_DATA EXTRACT:_
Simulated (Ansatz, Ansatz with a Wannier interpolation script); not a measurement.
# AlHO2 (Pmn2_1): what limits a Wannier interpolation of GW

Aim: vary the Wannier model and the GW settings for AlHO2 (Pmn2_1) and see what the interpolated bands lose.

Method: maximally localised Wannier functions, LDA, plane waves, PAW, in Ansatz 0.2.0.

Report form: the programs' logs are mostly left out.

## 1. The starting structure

_WORK REQUEST:_ Transcribe the listing above verbatim, leaving every line whole.

_EXERCISE RESULT:_
Simulated (Ansatz, Ansatz with a Wannier interpolation script); not a measurement.
# AlHO2 (Pmn2_1): what limits a Wannier interpolation of GW

Aim: vary the Wannier model and the GW settings for AlHO2 (Pmn2_1) and see what the interpolated bands lose.

Method: maximally localised Wannier functions, LDA, plane waves, PAW, in Ansatz 0.2.0.

Report form: the programs' logs are mostly left out.

## 1. The starting structure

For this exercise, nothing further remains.